• [Exercise]
Write out the lines from the top of the material through the line with "A field-response calculation", exactly and with nothing added.

━━━━━ Data extract

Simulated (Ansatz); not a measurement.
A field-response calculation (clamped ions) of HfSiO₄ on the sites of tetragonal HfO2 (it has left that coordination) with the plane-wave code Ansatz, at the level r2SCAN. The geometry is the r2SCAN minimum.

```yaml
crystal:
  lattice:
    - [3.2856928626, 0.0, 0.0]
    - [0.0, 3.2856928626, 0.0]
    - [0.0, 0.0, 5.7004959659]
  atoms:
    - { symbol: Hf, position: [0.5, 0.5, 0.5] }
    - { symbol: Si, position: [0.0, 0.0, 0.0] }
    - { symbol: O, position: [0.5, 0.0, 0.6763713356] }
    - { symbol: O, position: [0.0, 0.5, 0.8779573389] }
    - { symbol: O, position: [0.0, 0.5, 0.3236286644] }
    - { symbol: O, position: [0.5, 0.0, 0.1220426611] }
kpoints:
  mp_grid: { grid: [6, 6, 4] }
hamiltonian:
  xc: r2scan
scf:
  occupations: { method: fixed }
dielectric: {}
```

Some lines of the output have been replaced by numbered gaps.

━━━━━━━━━━

• [Exercise response]
Simulated (Ansatz); not a measurement.
A field-response calculation (clamped ions) of HfSiO₄ on the sites of tetragonal HfO2 (it has left that coordination) with the plane-wave code Ansatz, at the level r2SCAN. The geometry is the r2SCAN minimum.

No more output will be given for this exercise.